Work instruction: Only the lines from the start of the entries through the line with "Computed with Ansatz" are wanted; please output them exactly.

Information shown:

┄┄┄┄┄┄┄┄┄┄

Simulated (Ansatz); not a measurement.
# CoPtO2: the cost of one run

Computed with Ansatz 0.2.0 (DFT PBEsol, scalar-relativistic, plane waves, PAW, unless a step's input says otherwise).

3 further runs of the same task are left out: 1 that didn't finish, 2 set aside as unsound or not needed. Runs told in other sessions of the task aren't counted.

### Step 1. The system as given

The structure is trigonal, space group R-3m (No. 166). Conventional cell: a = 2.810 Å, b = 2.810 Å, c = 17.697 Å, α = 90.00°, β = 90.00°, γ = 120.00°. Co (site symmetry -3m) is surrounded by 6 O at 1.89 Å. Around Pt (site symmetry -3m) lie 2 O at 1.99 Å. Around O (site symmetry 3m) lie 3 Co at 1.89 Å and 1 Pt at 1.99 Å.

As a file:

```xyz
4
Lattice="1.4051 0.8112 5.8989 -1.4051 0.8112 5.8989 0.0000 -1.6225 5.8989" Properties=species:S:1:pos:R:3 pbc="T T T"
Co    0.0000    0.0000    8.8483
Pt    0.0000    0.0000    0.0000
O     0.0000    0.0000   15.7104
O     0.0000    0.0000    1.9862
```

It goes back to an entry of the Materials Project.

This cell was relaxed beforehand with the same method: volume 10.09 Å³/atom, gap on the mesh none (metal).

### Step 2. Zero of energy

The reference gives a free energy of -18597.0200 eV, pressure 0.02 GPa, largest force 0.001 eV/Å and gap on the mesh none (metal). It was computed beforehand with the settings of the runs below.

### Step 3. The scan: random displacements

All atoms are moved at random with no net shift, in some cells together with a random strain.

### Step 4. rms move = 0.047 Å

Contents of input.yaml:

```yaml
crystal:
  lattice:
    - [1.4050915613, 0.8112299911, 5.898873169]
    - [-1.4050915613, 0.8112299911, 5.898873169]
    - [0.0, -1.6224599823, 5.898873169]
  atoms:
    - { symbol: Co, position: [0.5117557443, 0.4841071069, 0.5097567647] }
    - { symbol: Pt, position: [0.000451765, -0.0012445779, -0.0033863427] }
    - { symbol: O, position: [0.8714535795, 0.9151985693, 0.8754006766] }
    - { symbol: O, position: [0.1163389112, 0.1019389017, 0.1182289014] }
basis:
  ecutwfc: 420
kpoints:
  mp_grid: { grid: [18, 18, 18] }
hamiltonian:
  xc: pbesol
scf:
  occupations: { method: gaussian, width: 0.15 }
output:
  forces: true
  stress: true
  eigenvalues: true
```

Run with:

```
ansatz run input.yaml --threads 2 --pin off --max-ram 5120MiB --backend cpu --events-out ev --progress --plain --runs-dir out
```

┄┄┄┄┄┄┄┄┄┄

Response:
Simulated (Ansatz); not a measurement.
# CoPtO2: the cost of one run

Computed with Ansatz 0.2.0 (DFT PBEsol, scalar-relativistic, plane waves, PAW, unless a step's input says otherwise).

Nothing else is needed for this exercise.